- RECORDED INFORMATION

########

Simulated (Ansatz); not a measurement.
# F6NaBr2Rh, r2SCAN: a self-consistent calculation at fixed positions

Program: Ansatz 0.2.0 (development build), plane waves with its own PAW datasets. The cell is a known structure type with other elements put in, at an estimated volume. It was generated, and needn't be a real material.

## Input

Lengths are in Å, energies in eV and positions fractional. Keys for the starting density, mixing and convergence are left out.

########

- ACTIVITY
Quote exactly the first line of the data and every line after it through the one holding "Program: Ansatz 0.2.0".

- ANSWER AREA
Simulated (Ansatz); not a measurement.
# F6NaBr2Rh, r2SCAN: a self-consistent calculation at fixed positions

Program: Ansatz 0.2.0 (development build), plane waves with its own PAW datasets. The cell is a known structure type with other elements put in, at an estimated volume. It was generated, and needn't be a real material.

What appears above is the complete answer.